**Assigned task**:
Would you write out all of the records that follow, exactly as they stand?

· · ·

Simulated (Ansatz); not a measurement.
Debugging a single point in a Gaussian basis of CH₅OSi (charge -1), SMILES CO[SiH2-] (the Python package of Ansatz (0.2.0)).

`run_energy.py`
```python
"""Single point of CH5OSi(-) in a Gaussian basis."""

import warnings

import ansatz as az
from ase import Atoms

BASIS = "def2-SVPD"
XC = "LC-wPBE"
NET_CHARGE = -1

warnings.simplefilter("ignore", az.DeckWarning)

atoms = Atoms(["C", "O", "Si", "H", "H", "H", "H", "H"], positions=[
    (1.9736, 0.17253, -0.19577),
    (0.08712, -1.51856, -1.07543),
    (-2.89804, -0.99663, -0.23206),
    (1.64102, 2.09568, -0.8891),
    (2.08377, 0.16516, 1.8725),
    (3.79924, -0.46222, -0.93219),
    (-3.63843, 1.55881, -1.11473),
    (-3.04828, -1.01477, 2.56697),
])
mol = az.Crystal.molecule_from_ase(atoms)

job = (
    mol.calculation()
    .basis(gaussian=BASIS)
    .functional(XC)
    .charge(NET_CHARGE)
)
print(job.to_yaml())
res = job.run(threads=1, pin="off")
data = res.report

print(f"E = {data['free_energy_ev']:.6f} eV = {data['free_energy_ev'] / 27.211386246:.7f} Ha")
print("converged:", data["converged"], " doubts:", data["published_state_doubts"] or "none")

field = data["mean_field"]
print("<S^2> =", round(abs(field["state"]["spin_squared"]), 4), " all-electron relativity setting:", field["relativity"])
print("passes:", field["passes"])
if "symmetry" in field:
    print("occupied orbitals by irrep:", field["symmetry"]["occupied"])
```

· · ·

**Task result**:
Simulated (Ansatz); not a measurement.
Debugging a single point in a Gaussian basis of CH₅OSi (charge -1), SMILES CO[SiH2-] (the Python package of Ansatz (0.2.0)).

`run_energy.py`
```python
"""Single point of CH5OSi(-) in a Gaussian basis."""

import warnings

import ansatz as az
from ase import Atoms

BASIS = "def2-SVPD"
XC = "LC-wPBE"
NET_CHARGE = -1

warnings.simplefilter("ignore", az.DeckWarning)

atoms = Atoms(["C", "O", "Si", "H", "H", "H", "H", "H"], positions=[
    (1.9736, 0.17253, -0.19577),
    (0.08712, -1.51856, -1.07543),
    (-2.89804, -0.99663, -0.23206),
    (1.64102, 2.09568, -0.8891),
    (2.08377, 0.16516, 1.8725),
    (3.79924, -0.46222, -0.93219),
    (-3.63843, 1.55881, -1.11473),
    (-3.04828, -1.01477, 2.56697),
])
mol = az.Crystal.molecule_from_ase(atoms)

job = (
    mol.calculation()
    .basis(gaussian=BASIS)
    .functional(XC)
    .charge(NET_CHARGE)
)
print(job.to_yaml())
res = job.run(threads=1, pin="off")
data = res.report

print(f"E = {data['free_energy_ev']:.6f} eV = {data['free_energy_ev'] / 27.211386246:.7f} Ha")
print("converged:", data["converged"], " doubts:", data["published_state_doubts"] or "none")

field = data["mean_field"]
print("<S^2> =", round(abs(field["state"]["spin_squared"]), 4), " all-electron relativity setting:", field["relativity"])
print("passes:", field["passes"])
if "symmetry" in field:
    print("occupied orbitals by irrep:", field["symmetry"]["occupied"])
```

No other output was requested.